▶ **INFORMATION SHOWN**:
*** Begin section ***

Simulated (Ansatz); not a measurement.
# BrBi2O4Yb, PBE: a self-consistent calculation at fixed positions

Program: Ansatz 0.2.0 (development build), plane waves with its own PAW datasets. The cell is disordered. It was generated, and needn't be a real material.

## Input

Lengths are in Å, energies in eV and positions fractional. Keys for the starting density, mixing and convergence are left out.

*** End section ***

Every entry above must be returned word for word.

▶ **PROBLEM SOLUTION**:
Simulated (Ansatz); not a measurement.
# BrBi2O4Yb, PBE: a self-consistent calculation at fixed positions

Program: Ansatz 0.2.0 (development build), plane waves with its own PAW datasets. The cell is disordered. It was generated, and needn't be a real material.

## Input

Lengths are in Å, energies in eV and positions fractional. Keys for the starting density, mixing and convergence are left out.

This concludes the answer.